## ACTIVITY
Every line below must be given again exactly.

----------------------------------------

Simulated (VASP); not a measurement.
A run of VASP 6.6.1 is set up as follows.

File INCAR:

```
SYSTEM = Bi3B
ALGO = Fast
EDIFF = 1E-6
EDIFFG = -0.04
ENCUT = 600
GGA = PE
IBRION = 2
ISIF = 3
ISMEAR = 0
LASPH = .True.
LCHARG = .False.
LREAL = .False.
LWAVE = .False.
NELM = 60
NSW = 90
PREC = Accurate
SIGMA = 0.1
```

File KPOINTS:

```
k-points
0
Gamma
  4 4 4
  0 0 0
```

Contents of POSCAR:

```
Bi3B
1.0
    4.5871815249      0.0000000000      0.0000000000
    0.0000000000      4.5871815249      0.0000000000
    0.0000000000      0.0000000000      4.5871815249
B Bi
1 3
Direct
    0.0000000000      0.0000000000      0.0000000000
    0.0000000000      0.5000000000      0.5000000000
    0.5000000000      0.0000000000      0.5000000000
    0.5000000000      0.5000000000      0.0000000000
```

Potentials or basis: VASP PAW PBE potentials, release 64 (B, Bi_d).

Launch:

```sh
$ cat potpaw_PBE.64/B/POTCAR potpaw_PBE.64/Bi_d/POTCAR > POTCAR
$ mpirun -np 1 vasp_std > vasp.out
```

----------------------------------------

## WRITTEN RESPONSE
Simulated (VASP); not a measurement.
A run of VASP 6.6.1 is set up as follows.

File INCAR:

```
SYSTEM = Bi3B
ALGO = Fast
EDIFF = 1E-6
EDIFFG = -0.04
ENCUT = 600
GGA = PE
IBRION = 2
ISIF = 3
ISMEAR = 0
LASPH = .True.
LCHARG = .False.
LREAL = .False.
LWAVE = .False.
NELM = 60
NSW = 90
PREC = Accurate
SIGMA = 0.1
```

File KPOINTS:

```
k-points
0
Gamma
  4 4 4
  0 0 0
```

Contents of POSCAR:

```
Bi3B
1.0
    4.5871815249      0.0000000000      0.0000000000
    0.0000000000      4.5871815249      0.0000000000
    0.0000000000      0.0000000000      4.5871815249
B Bi
1 3
Direct
    0.0000000000      0.0000000000      0.0000000000
    0.0000000000      0.5000000000      0.5000000000
    0.5000000000      0.0000000000      0.5000000000
    0.5000000000      0.5000000000      0.0000000000
```

Potentials or basis: VASP PAW PBE potentials, release 64 (B, Bi_d).

Launch:

```sh
$ cat potpaw_PBE.64/B/POTCAR potpaw_PBE.64/Bi_d/POTCAR > POTCAR
$ mpirun -np 1 vasp_std > vasp.out
```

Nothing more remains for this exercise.